# REQUIREMENT:
Beginning at the top of the listing, repeat each line exactly until the line with "One run each." has been repeated too.

□ □ □ □ □

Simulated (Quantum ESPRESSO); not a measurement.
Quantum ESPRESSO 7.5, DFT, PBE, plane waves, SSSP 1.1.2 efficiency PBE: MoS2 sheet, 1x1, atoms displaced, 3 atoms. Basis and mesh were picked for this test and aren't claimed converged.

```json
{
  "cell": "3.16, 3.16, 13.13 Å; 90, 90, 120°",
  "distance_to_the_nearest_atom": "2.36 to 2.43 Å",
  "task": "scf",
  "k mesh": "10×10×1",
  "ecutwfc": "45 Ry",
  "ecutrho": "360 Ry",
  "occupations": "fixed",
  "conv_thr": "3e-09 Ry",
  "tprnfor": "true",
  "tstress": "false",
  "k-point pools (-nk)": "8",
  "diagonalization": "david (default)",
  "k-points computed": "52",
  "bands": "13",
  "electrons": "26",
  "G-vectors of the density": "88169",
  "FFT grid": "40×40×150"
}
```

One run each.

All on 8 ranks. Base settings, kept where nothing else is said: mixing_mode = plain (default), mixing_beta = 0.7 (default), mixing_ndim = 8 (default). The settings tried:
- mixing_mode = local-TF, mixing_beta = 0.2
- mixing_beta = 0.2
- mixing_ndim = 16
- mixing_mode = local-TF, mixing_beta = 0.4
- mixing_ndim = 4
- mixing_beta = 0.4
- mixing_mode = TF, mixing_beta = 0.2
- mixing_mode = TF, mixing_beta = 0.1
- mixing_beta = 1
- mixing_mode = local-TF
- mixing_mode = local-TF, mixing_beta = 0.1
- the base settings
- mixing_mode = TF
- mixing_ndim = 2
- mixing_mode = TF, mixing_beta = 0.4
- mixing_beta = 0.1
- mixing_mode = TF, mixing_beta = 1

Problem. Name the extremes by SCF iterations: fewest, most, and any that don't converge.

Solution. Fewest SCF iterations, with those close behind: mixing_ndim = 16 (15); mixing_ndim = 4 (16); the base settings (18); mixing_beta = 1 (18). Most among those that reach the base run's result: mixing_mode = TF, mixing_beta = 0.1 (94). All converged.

□ □ □ □ □

# TASK RESULT:
Simulated (Quantum ESPRESSO); not a measurement.
Quantum ESPRESSO 7.5, DFT, PBE, plane waves, SSSP 1.1.2 efficiency PBE: MoS2 sheet, 1x1, atoms displaced, 3 atoms. Basis and mesh were picked for this test and aren't claimed converged.

```json
{
  "cell": "3.16, 3.16, 13.13 Å; 90, 90, 120°",
  "distance_to_the_nearest_atom": "2.36 to 2.43 Å",
  "task": "scf",
  "k mesh": "10×10×1",
  "ecutwfc": "45 Ry",
  "ecutrho": "360 Ry",
  "occupations": "fixed",
  "conv_thr": "3e-09 Ry",
  "tprnfor": "true",
  "tstress": "false",
  "k-point pools (-nk)": "8",
  "diagonalization": "david (default)",
  "k-points computed": "52",
  "bands": "13",
  "electrons": "26",
  "G-vectors of the density": "88169",
  "FFT grid": "40×40×150"
}
```

One run each.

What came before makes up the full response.